Every entry below must be reproduced exactly.

*DATA PROVIDED*
------
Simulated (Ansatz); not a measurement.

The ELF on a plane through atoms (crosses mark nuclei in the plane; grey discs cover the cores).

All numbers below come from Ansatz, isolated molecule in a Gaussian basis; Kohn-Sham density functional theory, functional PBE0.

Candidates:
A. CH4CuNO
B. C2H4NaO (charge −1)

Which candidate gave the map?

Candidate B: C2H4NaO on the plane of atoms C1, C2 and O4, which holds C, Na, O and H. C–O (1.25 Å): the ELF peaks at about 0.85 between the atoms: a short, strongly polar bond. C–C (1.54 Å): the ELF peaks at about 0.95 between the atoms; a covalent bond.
------

*RESPONSE*
Simulated (Ansatz); not a measurement.

The ELF on a plane through atoms (crosses mark nuclei in the plane; grey discs cover the cores).

All numbers below come from Ansatz, isolated molecule in a Gaussian basis; Kohn-Sham density functional theory, functional PBE0.

Candidates:
A. CH4CuNO
B. C2H4NaO (charge −1)

Which candidate gave the map?

Candidate B: C2H4NaO on the plane of atoms C1, C2 and O4, which holds C, Na, O and H. C–O (1.25 Å): the ELF peaks at about 0.85 between the atoms: a short, strongly polar bond. C–C (1.54 Å): the ELF peaks at about 0.95 between the atoms; a covalent bond.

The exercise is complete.